*Provided data*
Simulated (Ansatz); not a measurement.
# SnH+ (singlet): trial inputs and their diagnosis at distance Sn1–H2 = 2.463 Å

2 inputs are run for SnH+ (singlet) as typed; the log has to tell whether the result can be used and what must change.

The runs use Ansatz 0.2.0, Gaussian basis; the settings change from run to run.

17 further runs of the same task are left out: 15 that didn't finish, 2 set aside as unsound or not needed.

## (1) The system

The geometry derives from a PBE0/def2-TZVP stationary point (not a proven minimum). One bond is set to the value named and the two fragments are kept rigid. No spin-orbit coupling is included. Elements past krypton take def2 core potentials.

*Task item*
Word for word, repeat each entry shown above.

*Reply*
Simulated (Ansatz); not a measurement.
# SnH+ (singlet): trial inputs and their diagnosis at distance Sn1–H2 = 2.463 Å

2 inputs are run for SnH+ (singlet) as typed; the log has to tell whether the result can be used and what must change.

The runs use Ansatz 0.2.0, Gaussian basis; the settings change from run to run.

17 further runs of the same task are left out: 15 that didn't finish, 2 set aside as unsound or not needed.

## (1) The system

The geometry derives from a PBE0/def2-TZVP stationary point (not a proven minimum). One bond is set to the value named and the two fragments are kept rigid. No spin-orbit coupling is included. Elements past krypton take def2 core potentials.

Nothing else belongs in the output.